Start of EXERCISE DATA
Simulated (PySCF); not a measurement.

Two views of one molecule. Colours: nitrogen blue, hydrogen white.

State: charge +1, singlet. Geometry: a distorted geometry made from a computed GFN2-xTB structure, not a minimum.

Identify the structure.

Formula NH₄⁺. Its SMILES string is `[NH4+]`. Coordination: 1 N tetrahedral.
End of EXERCISE DATA

_REQUIREMENT:_
Write down, word for word, the lines above from the one containing "State: charge +1, singlet." through the one containing "Identify the structure.", both ends included.

_EXERCISE ANSWER:_
State: charge +1, singlet. Geometry: a distorted geometry made from a computed GFN2-xTB structure, not a minimum.

Identify the structure.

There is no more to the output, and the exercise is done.